*** Information supplied ***

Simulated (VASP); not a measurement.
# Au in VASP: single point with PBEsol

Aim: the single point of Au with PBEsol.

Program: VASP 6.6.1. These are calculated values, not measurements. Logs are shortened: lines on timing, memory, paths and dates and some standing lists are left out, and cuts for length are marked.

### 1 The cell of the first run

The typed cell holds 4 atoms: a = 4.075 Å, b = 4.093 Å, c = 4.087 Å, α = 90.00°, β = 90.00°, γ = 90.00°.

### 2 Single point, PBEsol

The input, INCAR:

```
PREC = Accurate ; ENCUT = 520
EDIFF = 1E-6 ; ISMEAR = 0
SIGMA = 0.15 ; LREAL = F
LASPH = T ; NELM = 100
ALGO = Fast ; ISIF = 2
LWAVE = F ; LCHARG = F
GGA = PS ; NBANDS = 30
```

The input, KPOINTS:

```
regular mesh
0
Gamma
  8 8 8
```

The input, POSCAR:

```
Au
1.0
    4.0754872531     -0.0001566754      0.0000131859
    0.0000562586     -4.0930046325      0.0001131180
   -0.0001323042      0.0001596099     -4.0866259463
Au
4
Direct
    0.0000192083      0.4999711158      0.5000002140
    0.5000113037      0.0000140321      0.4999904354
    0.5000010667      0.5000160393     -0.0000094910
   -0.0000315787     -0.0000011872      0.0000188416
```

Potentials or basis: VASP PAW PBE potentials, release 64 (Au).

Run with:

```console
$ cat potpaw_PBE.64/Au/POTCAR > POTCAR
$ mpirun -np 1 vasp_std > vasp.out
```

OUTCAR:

***

• **Work order**
What is needed is an exact copy of the entries from their first line down to the line with "### 1 The cell of the first run", that line included, and nothing beyond it.

• **Task answer**
Simulated (VASP); not a measurement.
# Au in VASP: single point with PBEsol

Aim: the single point of Au with PBEsol.

Program: VASP 6.6.1. These are calculated values, not measurements. Logs are shortened: lines on timing, memory, paths and dates and some standing lists are left out, and cuts for length are marked.

### 1 The cell of the first run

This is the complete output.